**Dataset excerpts**
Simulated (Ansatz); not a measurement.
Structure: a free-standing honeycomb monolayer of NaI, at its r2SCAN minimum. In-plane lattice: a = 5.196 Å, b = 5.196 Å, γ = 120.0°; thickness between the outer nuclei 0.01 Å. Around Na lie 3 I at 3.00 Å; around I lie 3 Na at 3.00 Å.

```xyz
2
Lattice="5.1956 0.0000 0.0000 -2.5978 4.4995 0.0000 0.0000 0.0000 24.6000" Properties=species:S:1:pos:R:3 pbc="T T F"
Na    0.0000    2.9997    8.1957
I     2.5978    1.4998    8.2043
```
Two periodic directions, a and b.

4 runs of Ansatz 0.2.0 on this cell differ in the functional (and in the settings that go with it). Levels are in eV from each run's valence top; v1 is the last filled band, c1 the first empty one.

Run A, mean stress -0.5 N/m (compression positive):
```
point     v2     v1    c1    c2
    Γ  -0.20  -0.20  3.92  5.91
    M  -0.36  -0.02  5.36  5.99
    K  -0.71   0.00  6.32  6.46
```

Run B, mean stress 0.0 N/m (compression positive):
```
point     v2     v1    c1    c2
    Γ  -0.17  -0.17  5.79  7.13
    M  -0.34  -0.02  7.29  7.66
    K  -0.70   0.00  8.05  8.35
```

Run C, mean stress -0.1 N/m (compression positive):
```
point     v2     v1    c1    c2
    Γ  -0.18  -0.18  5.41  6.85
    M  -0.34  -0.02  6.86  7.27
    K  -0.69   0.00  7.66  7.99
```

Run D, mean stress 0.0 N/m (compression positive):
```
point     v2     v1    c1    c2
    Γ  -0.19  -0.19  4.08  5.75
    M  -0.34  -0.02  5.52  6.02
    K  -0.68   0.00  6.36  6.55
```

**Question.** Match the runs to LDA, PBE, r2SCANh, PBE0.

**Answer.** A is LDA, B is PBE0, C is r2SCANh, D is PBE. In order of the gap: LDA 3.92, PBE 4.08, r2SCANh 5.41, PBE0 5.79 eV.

**Requirement**
Once the line containing "Two periodic directions, a and b." has been set down, nothing more is wanted; set down each line of the listing above up to it exactly, starting with the first.

**Task solution**
Simulated (Ansatz); not a measurement.
Structure: a free-standing honeycomb monolayer of NaI, at its r2SCAN minimum. In-plane lattice: a = 5.196 Å, b = 5.196 Å, γ = 120.0°; thickness between the outer nuclei 0.01 Å. Around Na lie 3 I at 3.00 Å; around I lie 3 Na at 3.00 Å.

```xyz
2
Lattice="5.1956 0.0000 0.0000 -2.5978 4.4995 0.0000 0.0000 0.0000 24.6000" Properties=species:S:1:pos:R:3 pbc="T T F"
Na    0.0000    2.9997    8.1957
I     2.5978    1.4998    8.2043
```
Two periodic directions, a and b.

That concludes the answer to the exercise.